########

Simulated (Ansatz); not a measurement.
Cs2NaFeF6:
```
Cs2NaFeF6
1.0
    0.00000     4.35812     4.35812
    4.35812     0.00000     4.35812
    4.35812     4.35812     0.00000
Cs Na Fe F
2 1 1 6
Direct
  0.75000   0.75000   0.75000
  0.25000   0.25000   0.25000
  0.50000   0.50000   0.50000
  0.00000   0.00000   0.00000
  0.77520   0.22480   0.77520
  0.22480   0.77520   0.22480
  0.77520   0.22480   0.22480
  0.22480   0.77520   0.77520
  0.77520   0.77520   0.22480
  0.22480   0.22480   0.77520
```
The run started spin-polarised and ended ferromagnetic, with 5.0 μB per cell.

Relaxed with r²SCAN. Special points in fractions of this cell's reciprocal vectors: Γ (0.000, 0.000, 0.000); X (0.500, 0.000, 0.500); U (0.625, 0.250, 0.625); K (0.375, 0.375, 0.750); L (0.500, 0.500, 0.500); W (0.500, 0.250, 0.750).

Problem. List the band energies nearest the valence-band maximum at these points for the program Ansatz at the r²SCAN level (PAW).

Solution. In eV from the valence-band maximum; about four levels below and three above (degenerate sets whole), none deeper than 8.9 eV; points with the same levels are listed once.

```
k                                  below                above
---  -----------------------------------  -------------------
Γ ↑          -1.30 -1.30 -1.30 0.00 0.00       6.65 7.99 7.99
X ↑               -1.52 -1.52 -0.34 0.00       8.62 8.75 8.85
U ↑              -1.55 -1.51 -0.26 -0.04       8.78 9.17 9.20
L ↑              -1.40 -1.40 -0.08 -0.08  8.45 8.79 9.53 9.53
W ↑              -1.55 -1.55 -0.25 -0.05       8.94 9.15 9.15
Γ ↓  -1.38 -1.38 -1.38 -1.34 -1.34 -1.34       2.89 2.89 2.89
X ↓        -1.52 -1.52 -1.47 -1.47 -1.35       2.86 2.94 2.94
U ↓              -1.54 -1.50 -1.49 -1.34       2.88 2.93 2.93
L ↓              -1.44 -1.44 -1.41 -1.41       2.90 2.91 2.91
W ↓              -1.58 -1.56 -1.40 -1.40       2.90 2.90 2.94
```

########

- **Activity**
Please write out, exactly as they appear above, only the lines in the stretch from the line with "The run started" through the line with "Problem. List the".

- **Exercise output**
The run started spin-polarised and ended ferromagnetic, with 5.0 μB per cell.

Relaxed with r²SCAN. Special points in fractions of this cell's reciprocal vectors: Γ (0.000, 0.000, 0.000); X (0.500, 0.000, 0.500); U (0.625, 0.250, 0.625); K (0.375, 0.375, 0.750); L (0.500, 0.500, 0.500); W (0.500, 0.250, 0.750).

Problem. List the band energies nearest the valence-band maximum at these points for the program Ansatz at the r²SCAN level (PAW).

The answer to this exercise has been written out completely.